| Required action |
Below are the entries. Transcribe exactly the lines from the one with "The reaction that" through the one with "### Is this", ends included, and leave out all others.

◆ ◆ ◆ ◆
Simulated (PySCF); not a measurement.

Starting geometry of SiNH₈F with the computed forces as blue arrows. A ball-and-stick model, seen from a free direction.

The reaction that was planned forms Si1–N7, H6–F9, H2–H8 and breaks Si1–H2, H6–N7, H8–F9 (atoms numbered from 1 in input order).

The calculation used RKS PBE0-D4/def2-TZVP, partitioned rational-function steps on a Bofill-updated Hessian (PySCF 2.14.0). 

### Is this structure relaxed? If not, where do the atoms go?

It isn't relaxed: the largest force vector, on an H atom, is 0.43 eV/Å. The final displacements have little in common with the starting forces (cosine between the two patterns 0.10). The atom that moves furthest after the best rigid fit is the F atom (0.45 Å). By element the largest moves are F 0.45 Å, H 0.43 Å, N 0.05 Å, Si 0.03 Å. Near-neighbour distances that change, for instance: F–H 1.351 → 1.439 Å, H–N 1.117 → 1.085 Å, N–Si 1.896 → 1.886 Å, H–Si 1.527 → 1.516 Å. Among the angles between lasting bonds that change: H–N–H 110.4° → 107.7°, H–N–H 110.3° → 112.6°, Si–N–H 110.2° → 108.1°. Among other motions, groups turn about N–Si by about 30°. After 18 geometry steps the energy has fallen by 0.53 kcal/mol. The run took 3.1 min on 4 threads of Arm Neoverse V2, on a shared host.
◆ ◆ ◆ ◆

| Answer space |
The reaction that was planned forms Si1–N7, H6–F9, H2–H8 and breaks Si1–H2, H6–N7, H8–F9 (atoms numbered from 1 in input order).

The calculation used RKS PBE0-D4/def2-TZVP, partitioned rational-function steps on a Bofill-updated Hessian (PySCF 2.14.0). 

### Is this structure relaxed? If not, where do the atoms go?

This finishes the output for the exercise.